Provide an exact copy of the lines from the beginning of the records through the line that includes "the end point?", and of no others.

Segment Start: Record set

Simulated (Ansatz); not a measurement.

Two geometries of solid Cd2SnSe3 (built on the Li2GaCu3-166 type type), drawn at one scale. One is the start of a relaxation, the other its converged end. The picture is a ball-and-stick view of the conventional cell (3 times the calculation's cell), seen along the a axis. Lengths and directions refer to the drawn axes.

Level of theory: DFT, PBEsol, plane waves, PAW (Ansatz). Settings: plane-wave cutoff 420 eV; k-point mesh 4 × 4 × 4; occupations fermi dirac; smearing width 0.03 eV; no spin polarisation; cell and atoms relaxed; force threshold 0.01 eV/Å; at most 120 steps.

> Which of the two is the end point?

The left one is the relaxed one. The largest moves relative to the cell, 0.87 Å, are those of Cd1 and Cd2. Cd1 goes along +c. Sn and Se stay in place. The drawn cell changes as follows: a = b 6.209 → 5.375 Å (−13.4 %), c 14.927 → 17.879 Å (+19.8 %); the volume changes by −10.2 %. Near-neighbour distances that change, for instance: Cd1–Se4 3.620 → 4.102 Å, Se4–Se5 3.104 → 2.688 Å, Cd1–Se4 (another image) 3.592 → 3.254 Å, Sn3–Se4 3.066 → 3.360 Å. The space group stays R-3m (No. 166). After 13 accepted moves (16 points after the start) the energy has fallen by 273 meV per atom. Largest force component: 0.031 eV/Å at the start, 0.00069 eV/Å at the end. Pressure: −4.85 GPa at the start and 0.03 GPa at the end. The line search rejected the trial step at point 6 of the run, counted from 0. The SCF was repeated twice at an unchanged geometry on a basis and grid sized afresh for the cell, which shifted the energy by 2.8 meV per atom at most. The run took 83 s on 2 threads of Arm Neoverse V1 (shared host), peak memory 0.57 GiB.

Segment End: Record set

* Task response *
Simulated (Ansatz); not a measurement.

Two geometries of solid Cd2SnSe3 (built on the Li2GaCu3-166 type type), drawn at one scale. One is the start of a relaxation, the other its converged end. The picture is a ball-and-stick view of the conventional cell (3 times the calculation's cell), seen along the a axis. Lengths and directions refer to the drawn axes.

Level of theory: DFT, PBEsol, plane waves, PAW (Ansatz). Settings: plane-wave cutoff 420 eV; k-point mesh 4 × 4 × 4; occupations fermi dirac; smearing width 0.03 eV; no spin polarisation; cell and atoms relaxed; force threshold 0.01 eV/Å; at most 120 steps.

> Which of the two is the end point?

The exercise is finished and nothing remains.